Work item: What is needed here is every entry, retyped exactly.

Dataset extract:
◆ ◆ ◆ ◆ ◆ ◆ ◆
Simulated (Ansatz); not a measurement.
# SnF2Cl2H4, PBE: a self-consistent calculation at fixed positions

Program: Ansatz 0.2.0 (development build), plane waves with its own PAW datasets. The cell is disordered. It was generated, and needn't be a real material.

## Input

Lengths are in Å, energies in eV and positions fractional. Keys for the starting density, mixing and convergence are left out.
◆ ◆ ◆ ◆ ◆ ◆ ◆

Worked solution:
Simulated (Ansatz); not a measurement.
# SnF2Cl2H4, PBE: a self-consistent calculation at fixed positions

Program: Ansatz 0.2.0 (development build), plane waves with its own PAW datasets. The cell is disordered. It was generated, and needn't be a real material.

## Input

Lengths are in Å, energies in eV and positions fractional. Keys for the starting density, mixing and convergence are left out.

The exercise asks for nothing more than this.